ASSIGNMENT: Take the entries below and print, exactly, the stretch from the line containing "Input for VASP" through the line containing "POTCAR, in this", both included.

··········
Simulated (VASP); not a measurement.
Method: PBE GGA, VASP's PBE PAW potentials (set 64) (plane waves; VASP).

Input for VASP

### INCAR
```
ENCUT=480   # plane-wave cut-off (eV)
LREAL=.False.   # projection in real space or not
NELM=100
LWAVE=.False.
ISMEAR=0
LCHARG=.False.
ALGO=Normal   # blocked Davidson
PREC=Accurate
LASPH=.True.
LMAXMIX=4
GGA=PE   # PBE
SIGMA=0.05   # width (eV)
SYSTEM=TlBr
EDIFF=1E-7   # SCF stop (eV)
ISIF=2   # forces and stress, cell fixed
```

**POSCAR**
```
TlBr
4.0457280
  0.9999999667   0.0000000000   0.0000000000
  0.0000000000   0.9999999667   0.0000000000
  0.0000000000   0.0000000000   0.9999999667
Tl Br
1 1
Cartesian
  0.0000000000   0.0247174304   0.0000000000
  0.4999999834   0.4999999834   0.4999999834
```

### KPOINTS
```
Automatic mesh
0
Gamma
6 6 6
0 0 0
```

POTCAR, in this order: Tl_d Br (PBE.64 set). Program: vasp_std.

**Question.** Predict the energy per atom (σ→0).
··········

ANSWER SECTION:
Input for VASP

### INCAR
```
ENCUT=480   # plane-wave cut-off (eV)
LREAL=.False.   # projection in real space or not
NELM=100
LWAVE=.False.
ISMEAR=0
LCHARG=.False.
ALGO=Normal   # blocked Davidson
PREC=Accurate
LASPH=.True.
LMAXMIX=4
GGA=PE   # PBE
SIGMA=0.05   # width (eV)
SYSTEM=TlBr
EDIFF=1E-7   # SCF stop (eV)
ISIF=2   # forces and stress, cell fixed
```

**POSCAR**
```
TlBr
4.0457280
  0.9999999667   0.0000000000   0.0000000000
  0.0000000000   0.9999999667   0.0000000000
  0.0000000000   0.0000000000   0.9999999667
Tl Br
1 1
Cartesian
  0.0000000000   0.0247174304   0.0000000000
  0.4999999834   0.4999999834   0.4999999834
```

### KPOINTS
```
Automatic mesh
0
Gamma
6 6 6
0 0 0
```

POTCAR, in this order: Tl_d Br (PBE.64 set). Program: vasp_std.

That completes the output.